--- Raw data Enclosed Below ---
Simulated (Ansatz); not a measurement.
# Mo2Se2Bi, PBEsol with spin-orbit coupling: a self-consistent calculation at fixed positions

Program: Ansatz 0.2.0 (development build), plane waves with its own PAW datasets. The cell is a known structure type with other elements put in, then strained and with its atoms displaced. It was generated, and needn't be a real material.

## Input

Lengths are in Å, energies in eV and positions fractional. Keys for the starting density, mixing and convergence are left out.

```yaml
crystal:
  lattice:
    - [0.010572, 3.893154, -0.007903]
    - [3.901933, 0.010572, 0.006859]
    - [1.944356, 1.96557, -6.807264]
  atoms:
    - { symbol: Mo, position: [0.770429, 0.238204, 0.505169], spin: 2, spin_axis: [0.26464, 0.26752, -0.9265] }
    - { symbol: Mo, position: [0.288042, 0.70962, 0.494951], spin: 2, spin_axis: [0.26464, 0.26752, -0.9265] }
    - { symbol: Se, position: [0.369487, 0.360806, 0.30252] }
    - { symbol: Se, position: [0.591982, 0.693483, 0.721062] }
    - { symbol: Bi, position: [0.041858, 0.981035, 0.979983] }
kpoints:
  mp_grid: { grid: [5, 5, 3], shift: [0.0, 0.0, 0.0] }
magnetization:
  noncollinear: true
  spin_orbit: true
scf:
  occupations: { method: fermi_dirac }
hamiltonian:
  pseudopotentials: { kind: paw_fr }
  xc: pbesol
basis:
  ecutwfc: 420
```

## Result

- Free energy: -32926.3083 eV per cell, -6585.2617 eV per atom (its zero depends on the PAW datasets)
--- End of Enclosed Raw data ---

_Required action:_ Transcribe all of the data above, keeping each line exactly as it stands.

_Task response:_
Simulated (Ansatz); not a measurement.
# Mo2Se2Bi, PBEsol with spin-orbit coupling: a self-consistent calculation at fixed positions

Program: Ansatz 0.2.0 (development build), plane waves with its own PAW datasets. The cell is a known structure type with other elements put in, then strained and with its atoms displaced. It was generated, and needn't be a real material.

## Input

Lengths are in Å, energies in eV and positions fractional. Keys for the starting density, mixing and convergence are left out.

```yaml
crystal:
  lattice:
    - [0.010572, 3.893154, -0.007903]
    - [3.901933, 0.010572, 0.006859]
    - [1.944356, 1.96557, -6.807264]
  atoms:
    - { symbol: Mo, position: [0.770429, 0.238204, 0.505169], spin: 2, spin_axis: [0.26464, 0.26752, -0.9265] }
    - { symbol: Mo, position: [0.288042, 0.70962, 0.494951], spin: 2, spin_axis: [0.26464, 0.26752, -0.9265] }
    - { symbol: Se, position: [0.369487, 0.360806, 0.30252] }
    - { symbol: Se, position: [0.591982, 0.693483, 0.721062] }
    - { symbol: Bi, position: [0.041858, 0.981035, 0.979983] }
kpoints:
  mp_grid: { grid: [5, 5, 3], shift: [0.0, 0.0, 0.0] }
magnetization:
  noncollinear: true
  spin_orbit: true
scf:
  occupations: { method: fermi_dirac }
hamiltonian:
  pseudopotentials: { kind: paw_fr }
  xc: pbesol
basis:
  ecutwfc: 420
```

## Result

- Free energy: -32926.3083 eV per cell, -6585.2617 eV per atom (its zero depends on the PAW datasets)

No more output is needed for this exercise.